<<<<

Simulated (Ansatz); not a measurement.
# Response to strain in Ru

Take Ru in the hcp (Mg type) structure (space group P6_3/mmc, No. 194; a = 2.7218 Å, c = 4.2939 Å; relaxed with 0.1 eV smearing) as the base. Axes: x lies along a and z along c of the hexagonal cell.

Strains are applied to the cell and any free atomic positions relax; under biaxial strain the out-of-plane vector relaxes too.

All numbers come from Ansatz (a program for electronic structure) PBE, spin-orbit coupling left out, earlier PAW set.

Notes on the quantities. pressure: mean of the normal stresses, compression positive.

>>>>

Required action: Word for word, please print every line from the beginning of the records to the line bearing "# Response to strain in Ru", counting both ends and stopping there.

Response box:
Simulated (Ansatz); not a measurement.
# Response to strain in Ru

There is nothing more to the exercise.